Given entries section start
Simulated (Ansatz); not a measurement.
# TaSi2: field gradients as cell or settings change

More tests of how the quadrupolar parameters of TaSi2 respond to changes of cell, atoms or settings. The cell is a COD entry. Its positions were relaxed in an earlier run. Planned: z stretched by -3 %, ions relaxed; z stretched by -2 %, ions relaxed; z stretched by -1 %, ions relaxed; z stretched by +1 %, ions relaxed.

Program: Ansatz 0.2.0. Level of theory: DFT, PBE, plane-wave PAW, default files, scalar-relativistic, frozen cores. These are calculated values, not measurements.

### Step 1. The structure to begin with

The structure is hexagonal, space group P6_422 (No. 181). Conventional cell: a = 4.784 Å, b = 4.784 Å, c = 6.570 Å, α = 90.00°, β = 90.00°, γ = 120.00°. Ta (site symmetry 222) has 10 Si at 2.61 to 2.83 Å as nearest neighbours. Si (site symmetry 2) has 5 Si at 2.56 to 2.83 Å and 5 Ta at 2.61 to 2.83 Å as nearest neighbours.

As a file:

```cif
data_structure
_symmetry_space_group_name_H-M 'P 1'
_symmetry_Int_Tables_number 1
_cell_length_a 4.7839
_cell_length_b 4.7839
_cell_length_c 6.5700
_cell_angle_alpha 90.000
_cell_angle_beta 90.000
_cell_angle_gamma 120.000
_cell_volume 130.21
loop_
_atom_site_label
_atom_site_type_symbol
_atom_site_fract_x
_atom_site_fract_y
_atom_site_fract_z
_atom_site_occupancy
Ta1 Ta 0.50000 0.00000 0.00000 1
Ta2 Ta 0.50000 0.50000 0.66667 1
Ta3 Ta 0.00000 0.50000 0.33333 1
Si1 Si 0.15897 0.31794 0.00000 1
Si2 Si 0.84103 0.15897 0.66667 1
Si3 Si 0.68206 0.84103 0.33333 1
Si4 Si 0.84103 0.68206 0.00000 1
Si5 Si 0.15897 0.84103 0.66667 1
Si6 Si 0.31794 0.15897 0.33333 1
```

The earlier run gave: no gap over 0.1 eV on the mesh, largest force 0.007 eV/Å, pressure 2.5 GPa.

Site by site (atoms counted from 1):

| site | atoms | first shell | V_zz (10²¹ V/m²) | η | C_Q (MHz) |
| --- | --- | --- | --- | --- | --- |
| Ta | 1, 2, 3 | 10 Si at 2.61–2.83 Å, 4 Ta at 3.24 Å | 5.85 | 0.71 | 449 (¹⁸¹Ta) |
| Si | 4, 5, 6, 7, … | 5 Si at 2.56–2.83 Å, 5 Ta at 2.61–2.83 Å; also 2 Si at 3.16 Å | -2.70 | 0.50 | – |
Given entries section end

Word for word, restate the data above from its first line down to and including the line with "# TaSi2: field".

Simulated (Ansatz); not a measurement.
# TaSi2: field gradients as cell or settings change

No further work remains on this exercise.